Requirement.
Copy the listing below in full, exactly as given.

= Beginning of Section =

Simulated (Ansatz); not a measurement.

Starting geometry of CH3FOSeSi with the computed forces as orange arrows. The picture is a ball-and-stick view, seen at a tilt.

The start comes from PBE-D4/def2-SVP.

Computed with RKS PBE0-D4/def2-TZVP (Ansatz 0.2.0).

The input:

= End of Section =

Task solution.
Simulated (Ansatz); not a measurement.

Starting geometry of CH3FOSeSi with the computed forces as orange arrows. The picture is a ball-and-stick view, seen at a tilt.

The start comes from PBE-D4/def2-SVP.

Computed with RKS PBE0-D4/def2-TZVP (Ansatz 0.2.0).

The input:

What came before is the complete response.